# Work instruction
Word for word, return the lines from the top of the listing to the line containing "mesh: 1 × 1 × 1", both ends included, and no others.

# Dataset extract
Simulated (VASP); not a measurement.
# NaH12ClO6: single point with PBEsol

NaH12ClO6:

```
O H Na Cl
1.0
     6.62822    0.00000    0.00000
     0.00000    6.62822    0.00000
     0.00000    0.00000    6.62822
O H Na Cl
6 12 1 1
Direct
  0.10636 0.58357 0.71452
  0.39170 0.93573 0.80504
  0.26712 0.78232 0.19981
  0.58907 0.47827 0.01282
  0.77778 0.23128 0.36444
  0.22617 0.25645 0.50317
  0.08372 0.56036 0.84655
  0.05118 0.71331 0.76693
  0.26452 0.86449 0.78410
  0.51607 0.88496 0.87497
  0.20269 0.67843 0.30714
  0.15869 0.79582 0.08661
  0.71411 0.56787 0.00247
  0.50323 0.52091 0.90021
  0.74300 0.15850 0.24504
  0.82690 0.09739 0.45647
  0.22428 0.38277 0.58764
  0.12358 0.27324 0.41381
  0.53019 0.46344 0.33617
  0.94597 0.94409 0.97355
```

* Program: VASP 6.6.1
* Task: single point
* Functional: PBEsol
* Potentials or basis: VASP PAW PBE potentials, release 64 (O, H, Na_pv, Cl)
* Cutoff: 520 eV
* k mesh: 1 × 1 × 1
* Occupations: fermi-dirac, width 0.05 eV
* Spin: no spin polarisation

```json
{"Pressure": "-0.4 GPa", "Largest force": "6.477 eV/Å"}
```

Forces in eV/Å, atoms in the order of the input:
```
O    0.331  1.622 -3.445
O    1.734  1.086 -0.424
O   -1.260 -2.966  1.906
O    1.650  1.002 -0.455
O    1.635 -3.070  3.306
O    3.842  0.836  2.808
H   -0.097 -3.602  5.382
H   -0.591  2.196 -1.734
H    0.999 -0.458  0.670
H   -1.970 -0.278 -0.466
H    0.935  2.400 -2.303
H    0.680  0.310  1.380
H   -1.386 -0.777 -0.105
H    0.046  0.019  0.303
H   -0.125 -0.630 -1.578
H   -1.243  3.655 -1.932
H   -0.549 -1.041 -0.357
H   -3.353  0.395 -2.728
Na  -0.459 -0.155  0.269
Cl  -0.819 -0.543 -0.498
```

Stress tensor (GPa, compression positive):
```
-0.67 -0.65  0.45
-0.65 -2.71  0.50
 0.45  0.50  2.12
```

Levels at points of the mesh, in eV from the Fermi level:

# Solution
Simulated (VASP); not a measurement.
# NaH12ClO6: single point with PBEsol

NaH12ClO6:

```
O H Na Cl
1.0
     6.62822    0.00000    0.00000
     0.00000    6.62822    0.00000
     0.00000    0.00000    6.62822
O H Na Cl
6 12 1 1
Direct
  0.10636 0.58357 0.71452
  0.39170 0.93573 0.80504
  0.26712 0.78232 0.19981
  0.58907 0.47827 0.01282
  0.77778 0.23128 0.36444
  0.22617 0.25645 0.50317
  0.08372 0.56036 0.84655
  0.05118 0.71331 0.76693
  0.26452 0.86449 0.78410
  0.51607 0.88496 0.87497
  0.20269 0.67843 0.30714
  0.15869 0.79582 0.08661
  0.71411 0.56787 0.00247
  0.50323 0.52091 0.90021
  0.74300 0.15850 0.24504
  0.82690 0.09739 0.45647
  0.22428 0.38277 0.58764
  0.12358 0.27324 0.41381
  0.53019 0.46344 0.33617
  0.94597 0.94409 0.97355
```

* Program: VASP 6.6.1
* Task: single point
* Functional: PBEsol
* Potentials or basis: VASP PAW PBE potentials, release 64 (O, H, Na_pv, Cl)
* Cutoff: 520 eV
* k mesh: 1 × 1 × 1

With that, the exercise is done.